== Recorded data ==
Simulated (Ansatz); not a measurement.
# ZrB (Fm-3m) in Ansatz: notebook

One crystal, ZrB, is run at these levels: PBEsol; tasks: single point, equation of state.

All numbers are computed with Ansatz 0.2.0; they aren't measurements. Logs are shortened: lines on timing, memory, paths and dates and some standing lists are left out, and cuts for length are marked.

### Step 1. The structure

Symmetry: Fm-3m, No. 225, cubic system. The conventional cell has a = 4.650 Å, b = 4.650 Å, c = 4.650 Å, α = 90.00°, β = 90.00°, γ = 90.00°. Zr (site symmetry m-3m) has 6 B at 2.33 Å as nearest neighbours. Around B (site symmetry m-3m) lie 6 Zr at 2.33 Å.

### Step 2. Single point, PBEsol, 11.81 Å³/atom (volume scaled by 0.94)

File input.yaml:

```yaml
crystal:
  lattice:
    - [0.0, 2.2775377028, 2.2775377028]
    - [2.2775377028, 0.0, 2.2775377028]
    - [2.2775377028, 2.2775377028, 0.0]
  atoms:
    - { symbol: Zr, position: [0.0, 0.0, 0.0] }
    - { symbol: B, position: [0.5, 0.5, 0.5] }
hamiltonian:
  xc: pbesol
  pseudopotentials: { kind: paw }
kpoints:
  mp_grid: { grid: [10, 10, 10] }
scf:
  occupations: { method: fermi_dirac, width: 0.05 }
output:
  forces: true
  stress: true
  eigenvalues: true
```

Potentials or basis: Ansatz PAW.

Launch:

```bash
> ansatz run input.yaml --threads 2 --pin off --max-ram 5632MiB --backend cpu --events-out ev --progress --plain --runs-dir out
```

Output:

== Brief ==
All that is needed is the opening run of the data, given again exactly: please include every line from the first through the line with "### Step 1. The structure", both ends kept.

== Written answer ==
Simulated (Ansatz); not a measurement.
# ZrB (Fm-3m) in Ansatz: notebook

One crystal, ZrB, is run at these levels: PBEsol; tasks: single point, equation of state.

All numbers are computed with Ansatz 0.2.0; they aren't measurements. Logs are shortened: lines on timing, memory, paths and dates and some standing lists are left out, and cuts for length are marked.

### Step 1. The structure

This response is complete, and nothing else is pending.